**Extracted data**
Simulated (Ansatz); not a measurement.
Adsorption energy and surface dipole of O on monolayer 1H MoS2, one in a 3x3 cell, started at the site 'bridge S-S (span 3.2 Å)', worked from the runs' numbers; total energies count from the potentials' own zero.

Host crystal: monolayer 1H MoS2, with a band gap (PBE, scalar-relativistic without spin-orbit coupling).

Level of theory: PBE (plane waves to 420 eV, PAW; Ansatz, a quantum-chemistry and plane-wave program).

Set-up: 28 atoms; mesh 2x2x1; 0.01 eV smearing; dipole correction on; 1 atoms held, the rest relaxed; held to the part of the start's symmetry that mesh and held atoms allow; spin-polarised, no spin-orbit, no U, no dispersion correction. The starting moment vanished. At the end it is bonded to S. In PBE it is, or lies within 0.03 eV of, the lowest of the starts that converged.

**Work request**
Could you copy out all the material word for word?

**Answer box**
Simulated (Ansatz); not a measurement.
Adsorption energy and surface dipole of O on monolayer 1H MoS2, one in a 3x3 cell, started at the site 'bridge S-S (span 3.2 Å)', worked from the runs' numbers; total energies count from the potentials' own zero.

Host crystal: monolayer 1H MoS2, with a band gap (PBE, scalar-relativistic without spin-orbit coupling).

Level of theory: PBE (plane waves to 420 eV, PAW; Ansatz, a quantum-chemistry and plane-wave program).

Set-up: 28 atoms; mesh 2x2x1; 0.01 eV smearing; dipole correction on; 1 atoms held, the rest relaxed; held to the part of the start's symmetry that mesh and held atoms allow; spin-polarised, no spin-orbit, no U, no dispersion correction. The starting moment vanished. At the end it is bonded to S. In PBE it is, or lies within 0.03 eV of, the lowest of the starts that converged.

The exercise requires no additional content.